◆ Work task
Retype the data in its entirety, with no word changed.

************

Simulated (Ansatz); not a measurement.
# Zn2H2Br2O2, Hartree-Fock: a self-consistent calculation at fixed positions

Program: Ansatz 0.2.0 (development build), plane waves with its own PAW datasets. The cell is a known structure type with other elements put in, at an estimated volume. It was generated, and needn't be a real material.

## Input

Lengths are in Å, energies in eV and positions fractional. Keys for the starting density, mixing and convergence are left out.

************

◆ Answer section
Simulated (Ansatz); not a measurement.
# Zn2H2Br2O2, Hartree-Fock: a self-consistent calculation at fixed positions

Program: Ansatz 0.2.0 (development build), plane waves with its own PAW datasets. The cell is a known structure type with other elements put in, at an estimated volume. It was generated, and needn't be a real material.

## Input

Lengths are in Å, energies in eV and positions fractional. Keys for the starting density, mixing and convergence are left out.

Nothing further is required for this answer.